⁂

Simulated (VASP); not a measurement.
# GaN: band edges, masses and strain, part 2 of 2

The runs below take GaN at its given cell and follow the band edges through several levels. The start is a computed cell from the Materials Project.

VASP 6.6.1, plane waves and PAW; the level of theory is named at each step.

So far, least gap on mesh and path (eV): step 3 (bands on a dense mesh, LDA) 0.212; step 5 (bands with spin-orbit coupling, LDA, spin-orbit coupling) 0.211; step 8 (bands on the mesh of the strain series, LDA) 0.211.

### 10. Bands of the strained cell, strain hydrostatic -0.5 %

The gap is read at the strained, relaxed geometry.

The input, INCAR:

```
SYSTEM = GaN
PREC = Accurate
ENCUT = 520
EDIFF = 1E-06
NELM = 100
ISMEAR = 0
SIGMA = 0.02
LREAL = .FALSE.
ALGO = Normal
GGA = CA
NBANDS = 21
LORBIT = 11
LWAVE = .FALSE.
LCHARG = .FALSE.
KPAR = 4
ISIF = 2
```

⁂

» **WORK ITEM**
Print every record above exactly as it appears.

» **WRITTEN ANSWER**
Simulated (VASP); not a measurement.
# GaN: band edges, masses and strain, part 2 of 2

The runs below take GaN at its given cell and follow the band edges through several levels. The start is a computed cell from the Materials Project.

VASP 6.6.1, plane waves and PAW; the level of theory is named at each step.

So far, least gap on mesh and path (eV): step 3 (bands on a dense mesh, LDA) 0.212; step 5 (bands with spin-orbit coupling, LDA, spin-orbit coupling) 0.211; step 8 (bands on the mesh of the strain series, LDA) 0.211.

### 10. Bands of the strained cell, strain hydrostatic -0.5 %

The gap is read at the strained, relaxed geometry.

The input, INCAR:

```
SYSTEM = GaN
PREC = Accurate
ENCUT = 520
EDIFF = 1E-06
NELM = 100
ISMEAR = 0
SIGMA = 0.02
LREAL = .FALSE.
ALGO = Normal
GGA = CA
NBANDS = 21
LORBIT = 11
LWAVE = .FALSE.
LCHARG = .FALSE.
KPAR = 4
ISIF = 2
```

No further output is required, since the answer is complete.